SUPPLIED INFORMATION:
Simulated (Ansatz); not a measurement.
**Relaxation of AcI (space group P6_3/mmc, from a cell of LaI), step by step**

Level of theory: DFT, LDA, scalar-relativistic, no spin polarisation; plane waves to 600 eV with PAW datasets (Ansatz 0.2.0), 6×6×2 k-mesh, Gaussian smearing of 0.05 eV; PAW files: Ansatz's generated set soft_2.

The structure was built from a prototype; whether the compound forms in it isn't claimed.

REQUIREMENT: Please quote the data above in full, with no line missing.

WRITTEN SOLUTION:
Simulated (Ansatz); not a measurement.
**Relaxation of AcI (space group P6_3/mmc, from a cell of LaI), step by step**

Level of theory: DFT, LDA, scalar-relativistic, no spin polarisation; plane waves to 600 eV with PAW datasets (Ansatz 0.2.0), 6×6×2 k-mesh, Gaussian smearing of 0.05 eV; PAW files: Ansatz's generated set soft_2.

The structure was built from a prototype; whether the compound forms in it isn't claimed.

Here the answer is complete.